ASSIGNED TASK:
What you return should be the lines from the first line of the records below through the line holding "# Dy4In2, r2SCAN", unchanged.

------ ENTRIES SHOWN
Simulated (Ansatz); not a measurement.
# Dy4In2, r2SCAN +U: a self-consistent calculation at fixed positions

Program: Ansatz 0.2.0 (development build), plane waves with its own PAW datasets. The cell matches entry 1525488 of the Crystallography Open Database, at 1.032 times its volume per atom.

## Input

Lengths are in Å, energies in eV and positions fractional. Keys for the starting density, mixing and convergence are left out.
------------

TASK ANSWER:
Simulated (Ansatz); not a measurement.
# Dy4In2, r2SCAN +U: a self-consistent calculation at fixed positions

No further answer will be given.